* * * *

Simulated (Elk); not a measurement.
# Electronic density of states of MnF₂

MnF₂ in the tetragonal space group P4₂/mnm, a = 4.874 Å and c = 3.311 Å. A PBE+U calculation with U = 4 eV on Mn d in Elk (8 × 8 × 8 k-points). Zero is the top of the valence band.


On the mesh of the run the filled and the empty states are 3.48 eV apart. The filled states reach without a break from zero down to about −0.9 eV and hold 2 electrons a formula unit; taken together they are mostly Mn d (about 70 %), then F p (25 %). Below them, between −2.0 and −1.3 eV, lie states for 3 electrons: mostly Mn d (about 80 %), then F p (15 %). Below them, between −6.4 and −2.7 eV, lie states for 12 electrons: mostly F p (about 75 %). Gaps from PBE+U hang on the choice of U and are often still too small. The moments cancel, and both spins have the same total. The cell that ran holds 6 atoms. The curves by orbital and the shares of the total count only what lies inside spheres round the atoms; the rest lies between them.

* * * *

*Work instruction*:
Extract the listing in its entirety and repeat it exactly.

*Your solution*:
Simulated (Elk); not a measurement.
# Electronic density of states of MnF₂

MnF₂ in the tetragonal space group P4₂/mnm, a = 4.874 Å and c = 3.311 Å. A PBE+U calculation with U = 4 eV on Mn d in Elk (8 × 8 × 8 k-points). Zero is the top of the valence band.


On the mesh of the run the filled and the empty states are 3.48 eV apart. The filled states reach without a break from zero down to about −0.9 eV and hold 2 electrons a formula unit; taken together they are mostly Mn d (about 70 %), then F p (25 %). Below them, between −2.0 and −1.3 eV, lie states for 3 electrons: mostly Mn d (about 80 %), then F p (15 %). Below them, between −6.4 and −2.7 eV, lie states for 12 electrons: mostly F p (about 75 %). Gaps from PBE+U hang on the choice of U and are often still too small. The moments cancel, and both spins have the same total. The cell that ran holds 6 atoms. The curves by orbital and the shares of the total count only what lies inside spheres round the atoms; the rest lies between them.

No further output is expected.